--- START ---

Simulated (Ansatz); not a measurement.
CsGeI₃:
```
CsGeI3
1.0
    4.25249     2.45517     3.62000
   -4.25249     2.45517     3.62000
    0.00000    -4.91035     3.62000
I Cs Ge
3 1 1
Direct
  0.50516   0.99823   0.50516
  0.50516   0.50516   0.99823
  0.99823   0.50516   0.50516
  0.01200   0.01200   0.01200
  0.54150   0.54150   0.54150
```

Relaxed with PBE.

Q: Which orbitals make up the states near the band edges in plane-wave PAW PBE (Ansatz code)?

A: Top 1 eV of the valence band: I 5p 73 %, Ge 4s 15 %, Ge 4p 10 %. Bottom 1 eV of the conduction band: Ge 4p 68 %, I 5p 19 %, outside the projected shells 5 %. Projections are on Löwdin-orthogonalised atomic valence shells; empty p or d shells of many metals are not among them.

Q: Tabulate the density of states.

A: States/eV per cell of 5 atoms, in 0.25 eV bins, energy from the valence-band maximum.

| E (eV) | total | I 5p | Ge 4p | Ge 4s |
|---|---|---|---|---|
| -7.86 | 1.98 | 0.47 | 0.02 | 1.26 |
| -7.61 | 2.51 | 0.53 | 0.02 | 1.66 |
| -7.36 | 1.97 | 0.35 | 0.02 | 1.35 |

--- END ---

### Brief
Write the whole of the data out again exactly as it stands.

### Result
Simulated (Ansatz); not a measurement.
CsGeI₃:
```
CsGeI3
1.0
    4.25249     2.45517     3.62000
   -4.25249     2.45517     3.62000
    0.00000    -4.91035     3.62000
I Cs Ge
3 1 1
Direct
  0.50516   0.99823   0.50516
  0.50516   0.50516   0.99823
  0.99823   0.50516   0.50516
  0.01200   0.01200   0.01200
  0.54150   0.54150   0.54150
```

Relaxed with PBE.

Q: Which orbitals make up the states near the band edges in plane-wave PAW PBE (Ansatz code)?

A: Top 1 eV of the valence band: I 5p 73 %, Ge 4s 15 %, Ge 4p 10 %. Bottom 1 eV of the conduction band: Ge 4p 68 %, I 5p 19 %, outside the projected shells 5 %. Projections are on Löwdin-orthogonalised atomic valence shells; empty p or d shells of many metals are not among them.

Q: Tabulate the density of states.

A: States/eV per cell of 5 atoms, in 0.25 eV bins, energy from the valence-band maximum.

| E (eV) | total | I 5p | Ge 4p | Ge 4s |
|---|---|---|---|---|
| -7.86 | 1.98 | 0.47 | 0.02 | 1.26 |
| -7.61 | 2.51 | 0.53 | 0.02 | 1.66 |
| -7.36 | 1.97 | 0.35 | 0.02 | 1.35 |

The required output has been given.